#### ACTION ITEM:
There is material below. Print exactly the lines starting at the line with "Wanted: the spread" and ending at the line with "## (1) Starting point", ends included, and no others.

#### RECORD EXCERPTS:

-- Opening Marker --

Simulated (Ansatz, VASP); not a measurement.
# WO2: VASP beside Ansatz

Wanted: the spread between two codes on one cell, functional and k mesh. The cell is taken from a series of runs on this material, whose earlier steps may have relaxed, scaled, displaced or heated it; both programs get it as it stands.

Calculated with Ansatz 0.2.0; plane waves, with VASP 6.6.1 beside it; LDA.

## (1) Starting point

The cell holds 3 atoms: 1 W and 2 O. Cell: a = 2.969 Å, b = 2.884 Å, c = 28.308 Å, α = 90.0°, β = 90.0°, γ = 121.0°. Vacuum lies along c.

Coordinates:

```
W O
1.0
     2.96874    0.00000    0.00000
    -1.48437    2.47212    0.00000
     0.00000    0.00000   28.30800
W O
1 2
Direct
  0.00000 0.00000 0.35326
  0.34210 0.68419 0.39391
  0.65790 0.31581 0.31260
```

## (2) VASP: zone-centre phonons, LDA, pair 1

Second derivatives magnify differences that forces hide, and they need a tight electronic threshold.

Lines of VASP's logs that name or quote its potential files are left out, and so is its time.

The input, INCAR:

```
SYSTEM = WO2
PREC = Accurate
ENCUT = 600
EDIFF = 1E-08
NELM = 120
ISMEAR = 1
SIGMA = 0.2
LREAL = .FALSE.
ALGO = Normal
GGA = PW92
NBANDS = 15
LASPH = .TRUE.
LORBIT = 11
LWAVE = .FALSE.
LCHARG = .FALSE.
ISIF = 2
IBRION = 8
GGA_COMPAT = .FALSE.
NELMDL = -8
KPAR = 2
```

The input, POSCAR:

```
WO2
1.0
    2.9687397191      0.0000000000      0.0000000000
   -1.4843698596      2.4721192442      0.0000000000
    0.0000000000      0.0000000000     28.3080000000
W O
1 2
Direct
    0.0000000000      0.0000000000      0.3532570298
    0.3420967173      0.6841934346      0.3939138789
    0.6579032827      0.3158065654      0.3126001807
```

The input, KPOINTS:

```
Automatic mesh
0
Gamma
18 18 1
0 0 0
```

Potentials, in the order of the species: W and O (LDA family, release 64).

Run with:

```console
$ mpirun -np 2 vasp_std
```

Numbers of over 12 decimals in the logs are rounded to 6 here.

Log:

-- Closing Marker --

#### EXERCISE RESPONSE:
Wanted: the spread between two codes on one cell, functional and k mesh. The cell is taken from a series of runs on this material, whose earlier steps may have relaxed, scaled, displaced or heated it; both programs get it as it stands.

Calculated with Ansatz 0.2.0; plane waves, with VASP 6.6.1 beside it; LDA.

## (1) Starting point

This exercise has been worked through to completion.